> _Requirement_:
When you retype the data, keep every line exactly as it appears.

> _Given information_:
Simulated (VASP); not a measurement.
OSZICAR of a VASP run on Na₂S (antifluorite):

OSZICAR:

> _Exercise result_:
Simulated (VASP); not a measurement.
OSZICAR of a VASP run on Na₂S (antifluorite):

OSZICAR:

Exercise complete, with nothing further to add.